Information provided:
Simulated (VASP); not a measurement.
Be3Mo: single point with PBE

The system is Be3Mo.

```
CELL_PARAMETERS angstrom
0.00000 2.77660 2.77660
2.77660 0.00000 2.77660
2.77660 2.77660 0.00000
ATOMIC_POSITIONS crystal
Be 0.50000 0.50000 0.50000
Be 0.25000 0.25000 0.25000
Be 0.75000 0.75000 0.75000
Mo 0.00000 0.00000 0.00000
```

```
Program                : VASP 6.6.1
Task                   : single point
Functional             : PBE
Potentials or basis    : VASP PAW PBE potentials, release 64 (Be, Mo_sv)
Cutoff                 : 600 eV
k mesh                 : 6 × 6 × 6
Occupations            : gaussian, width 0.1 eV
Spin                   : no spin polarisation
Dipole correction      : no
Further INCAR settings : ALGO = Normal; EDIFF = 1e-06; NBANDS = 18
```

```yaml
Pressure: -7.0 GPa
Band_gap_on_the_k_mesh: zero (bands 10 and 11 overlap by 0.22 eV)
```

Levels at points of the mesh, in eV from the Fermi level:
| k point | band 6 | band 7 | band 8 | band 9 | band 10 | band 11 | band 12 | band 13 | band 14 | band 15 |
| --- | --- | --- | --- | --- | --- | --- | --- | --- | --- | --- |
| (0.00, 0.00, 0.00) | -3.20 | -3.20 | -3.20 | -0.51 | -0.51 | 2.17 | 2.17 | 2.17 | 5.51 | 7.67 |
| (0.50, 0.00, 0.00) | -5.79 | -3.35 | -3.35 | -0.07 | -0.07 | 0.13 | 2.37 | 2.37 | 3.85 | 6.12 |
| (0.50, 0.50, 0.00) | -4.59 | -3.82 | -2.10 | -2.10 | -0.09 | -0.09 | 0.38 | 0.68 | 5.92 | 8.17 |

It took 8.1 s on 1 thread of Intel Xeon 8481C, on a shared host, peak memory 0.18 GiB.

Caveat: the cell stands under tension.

Requirement:
Write out only the lines that run from the line containing "Levels at points" through the line containing "It took 8.1", both included, exactly as they appear above.

Response:
Levels at points of the mesh, in eV from the Fermi level:
| k point | band 6 | band 7 | band 8 | band 9 | band 10 | band 11 | band 12 | band 13 | band 14 | band 15 |
| --- | --- | --- | --- | --- | --- | --- | --- | --- | --- | --- |
| (0.00, 0.00, 0.00) | -3.20 | -3.20 | -3.20 | -0.51 | -0.51 | 2.17 | 2.17 | 2.17 | 5.51 | 7.67 |
| (0.50, 0.00, 0.00) | -5.79 | -3.35 | -3.35 | -0.07 | -0.07 | 0.13 | 2.37 | 2.37 | 3.85 | 6.12 |
| (0.50, 0.50, 0.00) | -4.59 | -3.82 | -2.10 | -2.10 | -0.09 | -0.09 | 0.38 | 0.68 | 5.92 | 8.17 |

It took 8.1 s on 1 thread of Intel Xeon 8481C, on a shared host, peak memory 0.18 GiB.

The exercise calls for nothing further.